*Activity*
Give back exactly the lines of the material below that start at the line containing "The smearing width" and end at the line containing "The saved state", and no others.

══ Excerpted data

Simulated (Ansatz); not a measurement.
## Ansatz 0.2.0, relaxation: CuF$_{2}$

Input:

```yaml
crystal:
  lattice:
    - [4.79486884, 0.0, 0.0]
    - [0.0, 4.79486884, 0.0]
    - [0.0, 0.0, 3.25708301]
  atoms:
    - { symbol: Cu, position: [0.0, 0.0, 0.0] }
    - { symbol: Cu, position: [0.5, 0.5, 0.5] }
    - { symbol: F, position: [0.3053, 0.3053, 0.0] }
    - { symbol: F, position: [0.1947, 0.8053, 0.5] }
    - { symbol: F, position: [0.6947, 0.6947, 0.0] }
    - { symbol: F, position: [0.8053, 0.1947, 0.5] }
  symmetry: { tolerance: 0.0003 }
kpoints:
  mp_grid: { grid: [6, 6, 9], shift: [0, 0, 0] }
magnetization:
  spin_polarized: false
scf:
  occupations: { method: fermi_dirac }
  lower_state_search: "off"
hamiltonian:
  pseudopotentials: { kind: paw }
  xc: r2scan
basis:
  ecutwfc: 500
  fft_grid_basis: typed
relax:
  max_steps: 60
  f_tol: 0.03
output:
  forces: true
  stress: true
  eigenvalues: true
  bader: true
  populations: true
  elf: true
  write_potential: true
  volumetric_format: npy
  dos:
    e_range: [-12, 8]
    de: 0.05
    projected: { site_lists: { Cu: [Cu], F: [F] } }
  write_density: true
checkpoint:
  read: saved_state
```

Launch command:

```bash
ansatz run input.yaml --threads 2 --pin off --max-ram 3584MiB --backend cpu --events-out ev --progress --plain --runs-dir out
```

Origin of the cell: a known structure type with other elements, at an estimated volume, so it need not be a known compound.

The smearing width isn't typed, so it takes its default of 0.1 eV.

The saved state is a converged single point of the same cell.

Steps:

════

*Answer box*
The smearing width isn't typed, so it takes its default of 0.1 eV.

The saved state is a converged single point of the same cell.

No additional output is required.